• [REQUIRED ACTION] Reproduce the material that follows, please, but only from its first line to the line containing "It starts from a relaxed structure.", inclusive.

--- START ---

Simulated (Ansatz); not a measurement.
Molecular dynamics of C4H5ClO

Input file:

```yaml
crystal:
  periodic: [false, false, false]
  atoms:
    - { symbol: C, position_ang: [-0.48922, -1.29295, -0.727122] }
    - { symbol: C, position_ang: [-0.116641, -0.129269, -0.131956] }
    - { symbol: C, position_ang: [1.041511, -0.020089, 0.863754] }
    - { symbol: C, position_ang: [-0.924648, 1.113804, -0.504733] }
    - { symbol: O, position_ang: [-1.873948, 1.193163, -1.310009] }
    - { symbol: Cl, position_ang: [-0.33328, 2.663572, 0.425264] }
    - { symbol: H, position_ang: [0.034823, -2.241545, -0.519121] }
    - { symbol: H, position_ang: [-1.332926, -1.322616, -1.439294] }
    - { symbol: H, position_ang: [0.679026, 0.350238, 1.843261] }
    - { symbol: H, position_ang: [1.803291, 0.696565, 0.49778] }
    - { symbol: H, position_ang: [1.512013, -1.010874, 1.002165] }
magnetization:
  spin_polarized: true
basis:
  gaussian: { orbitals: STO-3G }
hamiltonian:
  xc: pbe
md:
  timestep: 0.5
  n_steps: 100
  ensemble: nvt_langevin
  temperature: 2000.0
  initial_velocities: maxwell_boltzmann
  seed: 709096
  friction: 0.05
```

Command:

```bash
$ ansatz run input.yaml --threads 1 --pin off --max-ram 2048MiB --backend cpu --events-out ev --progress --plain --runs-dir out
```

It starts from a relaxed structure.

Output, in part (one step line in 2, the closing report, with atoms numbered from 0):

--- END ---

• [WORKED SOLUTION]
Simulated (Ansatz); not a measurement.
Molecular dynamics of C4H5ClO

Input file:

```yaml
crystal:
  periodic: [false, false, false]
  atoms:
    - { symbol: C, position_ang: [-0.48922, -1.29295, -0.727122] }
    - { symbol: C, position_ang: [-0.116641, -0.129269, -0.131956] }
    - { symbol: C, position_ang: [1.041511, -0.020089, 0.863754] }
    - { symbol: C, position_ang: [-0.924648, 1.113804, -0.504733] }
    - { symbol: O, position_ang: [-1.873948, 1.193163, -1.310009] }
    - { symbol: Cl, position_ang: [-0.33328, 2.663572, 0.425264] }
    - { symbol: H, position_ang: [0.034823, -2.241545, -0.519121] }
    - { symbol: H, position_ang: [-1.332926, -1.322616, -1.439294] }
    - { symbol: H, position_ang: [0.679026, 0.350238, 1.843261] }
    - { symbol: H, position_ang: [1.803291, 0.696565, 0.49778] }
    - { symbol: H, position_ang: [1.512013, -1.010874, 1.002165] }
magnetization:
  spin_polarized: true
basis:
  gaussian: { orbitals: STO-3G }
hamiltonian:
  xc: pbe
md:
  timestep: 0.5
  n_steps: 100
  ensemble: nvt_langevin
  temperature: 2000.0
  initial_velocities: maxwell_boltzmann
  seed: 709096
  friction: 0.05
```

Command:

```bash
$ ansatz run input.yaml --threads 1 --pin off --max-ram 2048MiB --backend cpu --events-out ev --progress --plain --runs-dir out
```

It starts from a relaxed structure.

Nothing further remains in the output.